Record extracts:
╔══
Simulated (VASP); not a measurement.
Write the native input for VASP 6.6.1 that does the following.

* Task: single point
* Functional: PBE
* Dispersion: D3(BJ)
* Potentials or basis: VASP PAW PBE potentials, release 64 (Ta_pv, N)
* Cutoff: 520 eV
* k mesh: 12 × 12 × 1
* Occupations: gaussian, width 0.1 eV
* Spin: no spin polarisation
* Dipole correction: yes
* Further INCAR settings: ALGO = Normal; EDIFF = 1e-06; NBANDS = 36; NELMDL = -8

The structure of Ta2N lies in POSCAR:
╚══

Brief:
Look at the material above and copy, word for word, its lines from the first through the one containing "NELMDL = -8".

Written solution:
Simulated (VASP); not a measurement.
Write the native input for VASP 6.6.1 that does the following.

* Task: single point
* Functional: PBE
* Dispersion: D3(BJ)
* Potentials or basis: VASP PAW PBE potentials, release 64 (Ta_pv, N)
* Cutoff: 520 eV
* k mesh: 12 × 12 × 1
* Occupations: gaussian, width 0.1 eV
* Spin: no spin polarisation
* Dipole correction: yes
* Further INCAR settings: ALGO = Normal; EDIFF = 1e-06; NBANDS = 36; NELMDL = -8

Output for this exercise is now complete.